(Dataset excerpts Opens)

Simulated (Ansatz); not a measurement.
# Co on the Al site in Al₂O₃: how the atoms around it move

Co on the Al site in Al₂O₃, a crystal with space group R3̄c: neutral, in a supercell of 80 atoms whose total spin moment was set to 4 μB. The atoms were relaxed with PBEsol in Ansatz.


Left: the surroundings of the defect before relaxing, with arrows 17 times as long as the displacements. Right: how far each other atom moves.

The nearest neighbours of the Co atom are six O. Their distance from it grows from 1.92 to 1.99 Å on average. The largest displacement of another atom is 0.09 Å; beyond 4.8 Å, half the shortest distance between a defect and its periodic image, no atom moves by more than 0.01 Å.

(Dataset excerpts Closes)

Brief ->
Your answer should be the data above, retyped exactly.

Task result ->
Simulated (Ansatz); not a measurement.
# Co on the Al site in Al₂O₃: how the atoms around it move

Co on the Al site in Al₂O₃, a crystal with space group R3̄c: neutral, in a supercell of 80 atoms whose total spin moment was set to 4 μB. The atoms were relaxed with PBEsol in Ansatz.


Left: the surroundings of the defect before relaxing, with arrows 17 times as long as the displacements. Right: how far each other atom moves.

The nearest neighbours of the Co atom are six O. Their distance from it grows from 1.92 to 1.99 Å on average. The largest displacement of another atom is 0.09 Å; beyond 4.8 Å, half the shortest distance between a defect and its periodic image, no atom moves by more than 0.01 Å.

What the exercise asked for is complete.